__EXTRACTED INFORMATION__:
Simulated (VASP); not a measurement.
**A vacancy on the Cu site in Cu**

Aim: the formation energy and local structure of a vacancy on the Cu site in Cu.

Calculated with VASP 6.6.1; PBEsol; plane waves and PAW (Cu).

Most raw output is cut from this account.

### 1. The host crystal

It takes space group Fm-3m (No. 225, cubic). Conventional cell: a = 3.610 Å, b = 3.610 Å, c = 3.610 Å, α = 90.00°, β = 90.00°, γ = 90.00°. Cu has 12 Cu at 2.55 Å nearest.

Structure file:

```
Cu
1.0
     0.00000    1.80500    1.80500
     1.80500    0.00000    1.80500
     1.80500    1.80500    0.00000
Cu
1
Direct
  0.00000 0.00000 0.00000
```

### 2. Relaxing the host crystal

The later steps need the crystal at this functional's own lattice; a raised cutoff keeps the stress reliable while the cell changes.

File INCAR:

__BRIEF__:
Having read the material, transcribe all of it exactly.

__ANSWER BOX__:
Simulated (VASP); not a measurement.
**A vacancy on the Cu site in Cu**

Aim: the formation energy and local structure of a vacancy on the Cu site in Cu.

Calculated with VASP 6.6.1; PBEsol; plane waves and PAW (Cu).

Most raw output is cut from this account.

### 1. The host crystal

It takes space group Fm-3m (No. 225, cubic). Conventional cell: a = 3.610 Å, b = 3.610 Å, c = 3.610 Å, α = 90.00°, β = 90.00°, γ = 90.00°. Cu has 12 Cu at 2.55 Å nearest.

Structure file:

```
Cu
1.0
     0.00000    1.80500    1.80500
     1.80500    0.00000    1.80500
     1.80500    1.80500    0.00000
Cu
1
Direct
  0.00000 0.00000 0.00000
```

### 2. Relaxing the host crystal

The later steps need the crystal at this functional's own lattice; a raised cutoff keeps the stress reliable while the cell changes.

File INCAR:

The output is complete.